►

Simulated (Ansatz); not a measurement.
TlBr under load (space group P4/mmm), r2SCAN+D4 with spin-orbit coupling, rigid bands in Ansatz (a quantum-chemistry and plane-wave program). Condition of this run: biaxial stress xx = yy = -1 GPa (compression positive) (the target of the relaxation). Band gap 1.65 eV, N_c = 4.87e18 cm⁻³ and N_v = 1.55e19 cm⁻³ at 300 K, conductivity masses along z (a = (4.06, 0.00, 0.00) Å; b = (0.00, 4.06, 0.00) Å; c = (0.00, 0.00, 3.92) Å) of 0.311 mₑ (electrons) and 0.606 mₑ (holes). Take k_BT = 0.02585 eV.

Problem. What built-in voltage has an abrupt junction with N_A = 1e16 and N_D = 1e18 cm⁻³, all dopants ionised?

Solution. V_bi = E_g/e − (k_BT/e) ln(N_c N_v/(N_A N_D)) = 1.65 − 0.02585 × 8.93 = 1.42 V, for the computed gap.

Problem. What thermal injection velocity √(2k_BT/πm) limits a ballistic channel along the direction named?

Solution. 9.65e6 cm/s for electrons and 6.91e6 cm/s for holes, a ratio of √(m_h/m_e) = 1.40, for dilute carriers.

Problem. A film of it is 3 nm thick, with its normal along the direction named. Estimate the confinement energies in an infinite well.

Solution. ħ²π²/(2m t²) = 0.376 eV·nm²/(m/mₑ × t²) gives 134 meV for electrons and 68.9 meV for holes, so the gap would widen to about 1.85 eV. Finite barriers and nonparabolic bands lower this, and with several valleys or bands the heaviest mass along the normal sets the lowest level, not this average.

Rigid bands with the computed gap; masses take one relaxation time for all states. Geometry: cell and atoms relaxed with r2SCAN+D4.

◄

— Task item —
Up to and including the line that contains "Solution. ħ²π²/(2m t²)", restate each line of the material above word for word, beginning with its first line.

— Written answer —
Simulated (Ansatz); not a measurement.
TlBr under load (space group P4/mmm), r2SCAN+D4 with spin-orbit coupling, rigid bands in Ansatz (a quantum-chemistry and plane-wave program). Condition of this run: biaxial stress xx = yy = -1 GPa (compression positive) (the target of the relaxation). Band gap 1.65 eV, N_c = 4.87e18 cm⁻³ and N_v = 1.55e19 cm⁻³ at 300 K, conductivity masses along z (a = (4.06, 0.00, 0.00) Å; b = (0.00, 4.06, 0.00) Å; c = (0.00, 0.00, 3.92) Å) of 0.311 mₑ (electrons) and 0.606 mₑ (holes). Take k_BT = 0.02585 eV.

Problem. What built-in voltage has an abrupt junction with N_A = 1e16 and N_D = 1e18 cm⁻³, all dopants ionised?

Solution. V_bi = E_g/e − (k_BT/e) ln(N_c N_v/(N_A N_D)) = 1.65 − 0.02585 × 8.93 = 1.42 V, for the computed gap.

Problem. What thermal injection velocity √(2k_BT/πm) limits a ballistic channel along the direction named?

Solution. 9.65e6 cm/s for electrons and 6.91e6 cm/s for holes, a ratio of √(m_h/m_e) = 1.40, for dilute carriers.

Problem. A film of it is 3 nm thick, with its normal along the direction named. Estimate the confinement energies in an infinite well.

Solution. ħ²π²/(2m t²) = 0.376 eV·nm²/(m/mₑ × t²) gives 134 meV for electrons and 68.9 meV for holes, so the gap would widen to about 1.85 eV. Finite barriers and nonparabolic bands lower this, and with several valleys or bands the heaviest mass along the normal sets the lowest level, not this average.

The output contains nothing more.